[Action item] Copy out, exactly, the first line of the entries below and every line after it through the one containing "265.64 Å³ |".

[Records shown]
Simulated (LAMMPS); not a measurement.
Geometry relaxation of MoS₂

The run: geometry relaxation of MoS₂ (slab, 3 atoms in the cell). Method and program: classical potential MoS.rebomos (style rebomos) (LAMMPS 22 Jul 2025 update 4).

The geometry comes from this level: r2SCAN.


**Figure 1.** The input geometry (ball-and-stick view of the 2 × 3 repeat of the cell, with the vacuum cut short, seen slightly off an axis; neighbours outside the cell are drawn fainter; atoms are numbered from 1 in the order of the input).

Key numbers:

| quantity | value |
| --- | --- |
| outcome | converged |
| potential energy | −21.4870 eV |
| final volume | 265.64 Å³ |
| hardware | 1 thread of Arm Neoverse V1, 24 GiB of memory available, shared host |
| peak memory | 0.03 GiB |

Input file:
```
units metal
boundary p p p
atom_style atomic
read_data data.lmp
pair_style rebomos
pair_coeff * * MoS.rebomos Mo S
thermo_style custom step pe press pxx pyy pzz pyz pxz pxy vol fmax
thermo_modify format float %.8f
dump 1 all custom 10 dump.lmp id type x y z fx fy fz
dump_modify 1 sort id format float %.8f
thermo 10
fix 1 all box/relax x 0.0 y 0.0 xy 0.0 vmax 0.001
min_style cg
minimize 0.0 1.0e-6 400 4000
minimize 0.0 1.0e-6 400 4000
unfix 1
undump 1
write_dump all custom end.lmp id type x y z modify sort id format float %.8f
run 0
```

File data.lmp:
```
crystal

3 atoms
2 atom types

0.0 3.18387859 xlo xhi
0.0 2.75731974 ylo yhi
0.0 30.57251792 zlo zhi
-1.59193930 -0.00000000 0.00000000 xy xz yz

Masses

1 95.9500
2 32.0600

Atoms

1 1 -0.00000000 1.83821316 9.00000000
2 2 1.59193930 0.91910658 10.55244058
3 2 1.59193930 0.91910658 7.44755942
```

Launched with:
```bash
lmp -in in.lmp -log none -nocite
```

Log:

[Exercise solution]
Simulated (LAMMPS); not a measurement.
Geometry relaxation of MoS₂

The run: geometry relaxation of MoS₂ (slab, 3 atoms in the cell). Method and program: classical potential MoS.rebomos (style rebomos) (LAMMPS 22 Jul 2025 update 4).

The geometry comes from this level: r2SCAN.


**Figure 1.** The input geometry (ball-and-stick view of the 2 × 3 repeat of the cell, with the vacuum cut short, seen slightly off an axis; neighbours outside the cell are drawn fainter; atoms are numbered from 1 in the order of the input).

Key numbers:

| quantity | value |
| --- | --- |
| outcome | converged |
| potential energy | −21.4870 eV |
| final volume | 265.64 Å³ |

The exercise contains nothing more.